## Exercise
All of the records below need to be copied exactly.

## Extracted entries
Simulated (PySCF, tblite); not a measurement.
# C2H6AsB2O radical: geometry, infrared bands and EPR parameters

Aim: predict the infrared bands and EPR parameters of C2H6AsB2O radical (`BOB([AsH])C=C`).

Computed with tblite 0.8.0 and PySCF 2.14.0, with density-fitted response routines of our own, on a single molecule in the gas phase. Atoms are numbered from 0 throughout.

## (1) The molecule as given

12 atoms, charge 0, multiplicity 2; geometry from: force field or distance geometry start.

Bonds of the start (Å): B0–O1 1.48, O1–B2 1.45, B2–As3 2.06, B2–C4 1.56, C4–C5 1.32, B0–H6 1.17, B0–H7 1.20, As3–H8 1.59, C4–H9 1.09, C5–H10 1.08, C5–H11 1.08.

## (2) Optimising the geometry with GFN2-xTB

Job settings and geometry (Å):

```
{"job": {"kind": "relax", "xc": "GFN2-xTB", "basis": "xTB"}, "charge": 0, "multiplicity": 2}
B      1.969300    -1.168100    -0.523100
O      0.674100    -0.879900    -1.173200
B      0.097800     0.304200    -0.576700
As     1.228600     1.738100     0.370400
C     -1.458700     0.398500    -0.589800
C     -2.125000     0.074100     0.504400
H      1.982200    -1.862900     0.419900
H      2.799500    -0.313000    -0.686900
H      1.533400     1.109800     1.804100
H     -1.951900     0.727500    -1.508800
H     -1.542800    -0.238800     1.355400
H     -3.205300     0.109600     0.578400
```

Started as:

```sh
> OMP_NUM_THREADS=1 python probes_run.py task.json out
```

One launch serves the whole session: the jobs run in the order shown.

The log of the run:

## Your solution
Simulated (PySCF, tblite); not a measurement.
# C2H6AsB2O radical: geometry, infrared bands and EPR parameters

Aim: predict the infrared bands and EPR parameters of C2H6AsB2O radical (`BOB([AsH])C=C`).

Computed with tblite 0.8.0 and PySCF 2.14.0, with density-fitted response routines of our own, on a single molecule in the gas phase. Atoms are numbered from 0 throughout.

## (1) The molecule as given

12 atoms, charge 0, multiplicity 2; geometry from: force field or distance geometry start.

Bonds of the start (Å): B0–O1 1.48, O1–B2 1.45, B2–As3 2.06, B2–C4 1.56, C4–C5 1.32, B0–H6 1.17, B0–H7 1.20, As3–H8 1.59, C4–H9 1.09, C5–H10 1.08, C5–H11 1.08.

## (2) Optimising the geometry with GFN2-xTB

Job settings and geometry (Å):

```
{"job": {"kind": "relax", "xc": "GFN2-xTB", "basis": "xTB"}, "charge": 0, "multiplicity": 2}
B      1.969300    -1.168100    -0.523100
O      0.674100    -0.879900    -1.173200
B      0.097800     0.304200    -0.576700
As     1.228600     1.738100     0.370400
C     -1.458700     0.398500    -0.589800
C     -2.125000     0.074100     0.504400
H      1.982200    -1.862900     0.419900
H      2.799500    -0.313000    -0.686900
H      1.533400     1.109800     1.804100
H     -1.951900     0.727500    -1.508800
H     -1.542800    -0.238800     1.355400
H     -3.205300     0.109600     0.578400
```

Started as:

```sh
> OMP_NUM_THREADS=1 python probes_run.py task.json out
```

One launch serves the whole session: the jobs run in the order shown.

The log of the run:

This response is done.